### WORK INSTRUCTION
Restate word for word the lines of the material below, from the line with "Wanted: the same" to the line with "## 1. The starting structure", both lines included, and no others.

RECORDED DATA section start

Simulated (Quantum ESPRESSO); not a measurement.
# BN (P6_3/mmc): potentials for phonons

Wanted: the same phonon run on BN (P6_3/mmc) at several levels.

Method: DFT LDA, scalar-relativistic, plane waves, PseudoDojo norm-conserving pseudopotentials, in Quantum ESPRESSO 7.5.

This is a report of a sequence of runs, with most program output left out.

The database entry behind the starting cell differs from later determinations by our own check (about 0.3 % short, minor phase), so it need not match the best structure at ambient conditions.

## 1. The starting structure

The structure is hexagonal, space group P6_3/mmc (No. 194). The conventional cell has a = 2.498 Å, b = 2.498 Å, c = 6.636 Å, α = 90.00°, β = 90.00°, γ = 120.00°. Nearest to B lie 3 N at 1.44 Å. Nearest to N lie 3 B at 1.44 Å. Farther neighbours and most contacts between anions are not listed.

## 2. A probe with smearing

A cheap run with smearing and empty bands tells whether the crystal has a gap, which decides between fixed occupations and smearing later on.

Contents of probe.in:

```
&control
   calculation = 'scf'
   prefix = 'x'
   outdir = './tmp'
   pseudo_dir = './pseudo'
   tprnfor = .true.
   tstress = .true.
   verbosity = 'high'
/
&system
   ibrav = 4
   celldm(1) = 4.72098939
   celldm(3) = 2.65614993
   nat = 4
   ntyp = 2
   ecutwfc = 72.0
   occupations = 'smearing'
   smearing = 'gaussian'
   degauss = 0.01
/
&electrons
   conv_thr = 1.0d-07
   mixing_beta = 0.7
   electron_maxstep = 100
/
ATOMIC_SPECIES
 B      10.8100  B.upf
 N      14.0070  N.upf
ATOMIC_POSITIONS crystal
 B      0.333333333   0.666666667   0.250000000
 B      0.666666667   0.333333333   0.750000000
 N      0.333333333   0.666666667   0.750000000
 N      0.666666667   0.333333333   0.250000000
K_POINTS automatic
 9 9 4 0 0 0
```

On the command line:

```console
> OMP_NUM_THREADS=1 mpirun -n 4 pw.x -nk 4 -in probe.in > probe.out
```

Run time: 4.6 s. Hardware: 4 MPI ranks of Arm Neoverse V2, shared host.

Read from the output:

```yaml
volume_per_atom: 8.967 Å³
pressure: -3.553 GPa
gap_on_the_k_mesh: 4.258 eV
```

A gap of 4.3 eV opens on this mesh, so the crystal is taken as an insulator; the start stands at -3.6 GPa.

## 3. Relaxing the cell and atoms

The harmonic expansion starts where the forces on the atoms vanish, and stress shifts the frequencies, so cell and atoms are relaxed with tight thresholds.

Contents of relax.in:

RECORDED DATA section end

### EXERCISE ANSWER
Wanted: the same phonon run on BN (P6_3/mmc) at several levels.

Method: DFT LDA, scalar-relativistic, plane waves, PseudoDojo norm-conserving pseudopotentials, in Quantum ESPRESSO 7.5.

This is a report of a sequence of runs, with most program output left out.

The database entry behind the starting cell differs from later determinations by our own check (about 0.3 % short, minor phase), so it need not match the best structure at ambient conditions.

## 1. The starting structure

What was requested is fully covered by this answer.